> Exercise:
The entries below are to be repeated exactly as they stand.

(Beginning of Record extracts)
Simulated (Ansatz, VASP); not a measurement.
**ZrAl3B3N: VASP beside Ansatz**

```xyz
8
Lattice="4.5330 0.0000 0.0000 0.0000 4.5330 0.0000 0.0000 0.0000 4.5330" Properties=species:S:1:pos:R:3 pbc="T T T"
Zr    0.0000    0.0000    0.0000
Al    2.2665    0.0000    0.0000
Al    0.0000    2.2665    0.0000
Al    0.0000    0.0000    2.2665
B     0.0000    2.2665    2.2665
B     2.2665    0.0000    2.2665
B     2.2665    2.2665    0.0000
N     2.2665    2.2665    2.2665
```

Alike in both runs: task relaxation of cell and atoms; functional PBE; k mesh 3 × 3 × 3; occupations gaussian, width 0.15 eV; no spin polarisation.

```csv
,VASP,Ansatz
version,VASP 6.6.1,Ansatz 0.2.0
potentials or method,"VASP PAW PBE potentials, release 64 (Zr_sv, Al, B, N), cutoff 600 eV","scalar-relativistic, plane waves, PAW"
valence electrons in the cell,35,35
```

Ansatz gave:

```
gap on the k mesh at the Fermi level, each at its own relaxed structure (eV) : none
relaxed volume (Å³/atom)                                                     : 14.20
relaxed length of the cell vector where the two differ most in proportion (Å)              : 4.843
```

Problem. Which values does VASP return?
(End of Record extracts)

> Response box:
Simulated (Ansatz, VASP); not a measurement.
**ZrAl3B3N: VASP beside Ansatz**

```xyz
8
Lattice="4.5330 0.0000 0.0000 0.0000 4.5330 0.0000 0.0000 0.0000 4.5330" Properties=species:S:1:pos:R:3 pbc="T T T"
Zr    0.0000    0.0000    0.0000
Al    2.2665    0.0000    0.0000
Al    0.0000    2.2665    0.0000
Al    0.0000    0.0000    2.2665
B     0.0000    2.2665    2.2665
B     2.2665    0.0000    2.2665
B     2.2665    2.2665    0.0000
N     2.2665    2.2665    2.2665
```

Alike in both runs: task relaxation of cell and atoms; functional PBE; k mesh 3 × 3 × 3; occupations gaussian, width 0.15 eV; no spin polarisation.

```csv
,VASP,Ansatz
version,VASP 6.6.1,Ansatz 0.2.0
potentials or method,"VASP PAW PBE potentials, release 64 (Zr_sv, Al, B, N), cutoff 600 eV","scalar-relativistic, plane waves, PAW"
valence electrons in the cell,35,35
```

Ansatz gave:

```
gap on the k mesh at the Fermi level, each at its own relaxed structure (eV) : none
relaxed volume (Å³/atom)                                                     : 14.20
relaxed length of the cell vector where the two differ most in proportion (Å)              : 4.843
```

Problem. Which values does VASP return?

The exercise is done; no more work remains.